Entries supplied
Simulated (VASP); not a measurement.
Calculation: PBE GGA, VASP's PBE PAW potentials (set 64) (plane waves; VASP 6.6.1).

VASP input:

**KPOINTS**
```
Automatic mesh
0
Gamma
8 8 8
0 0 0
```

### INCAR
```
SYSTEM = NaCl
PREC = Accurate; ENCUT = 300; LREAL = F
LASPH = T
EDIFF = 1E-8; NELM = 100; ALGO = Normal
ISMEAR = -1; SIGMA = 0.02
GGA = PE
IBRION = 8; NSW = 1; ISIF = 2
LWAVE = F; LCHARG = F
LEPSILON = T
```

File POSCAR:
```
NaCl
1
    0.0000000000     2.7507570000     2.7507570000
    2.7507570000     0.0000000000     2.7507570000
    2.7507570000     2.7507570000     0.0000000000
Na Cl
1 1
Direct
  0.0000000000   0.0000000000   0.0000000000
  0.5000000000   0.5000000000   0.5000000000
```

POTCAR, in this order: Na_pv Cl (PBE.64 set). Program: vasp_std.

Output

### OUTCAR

Assigned task
Go through the data above and repeat all of it exactly.

Result
Simulated (VASP); not a measurement.
Calculation: PBE GGA, VASP's PBE PAW potentials (set 64) (plane waves; VASP 6.6.1).

VASP input:

**KPOINTS**
```
Automatic mesh
0
Gamma
8 8 8
0 0 0
```

### INCAR
```
SYSTEM = NaCl
PREC = Accurate; ENCUT = 300; LREAL = F
LASPH = T
EDIFF = 1E-8; NELM = 100; ALGO = Normal
ISMEAR = -1; SIGMA = 0.02
GGA = PE
IBRION = 8; NSW = 1; ISIF = 2
LWAVE = F; LCHARG = F
LEPSILON = T
```

File POSCAR:
```
NaCl
1
    0.0000000000     2.7507570000     2.7507570000
    2.7507570000     0.0000000000     2.7507570000
    2.7507570000     2.7507570000     0.0000000000
Na Cl
1 1
Direct
  0.0000000000   0.0000000000   0.0000000000
  0.5000000000   0.5000000000   0.5000000000
```

POTCAR, in this order: Na_pv Cl (PBE.64 set). Program: vasp_std.

Output

### OUTCAR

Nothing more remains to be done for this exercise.